* Work order
Transcribe each line below word for word.

* Records supplied

————

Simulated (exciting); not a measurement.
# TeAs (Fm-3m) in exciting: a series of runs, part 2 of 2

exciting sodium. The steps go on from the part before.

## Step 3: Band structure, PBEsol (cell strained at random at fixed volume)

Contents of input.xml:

————

* Task result
Simulated (exciting); not a measurement.
# TeAs (Fm-3m) in exciting: a series of runs, part 2 of 2

exciting sodium. The steps go on from the part before.

## Step 3: Band structure, PBEsol (cell strained at random at fixed volume)

Contents of input.xml:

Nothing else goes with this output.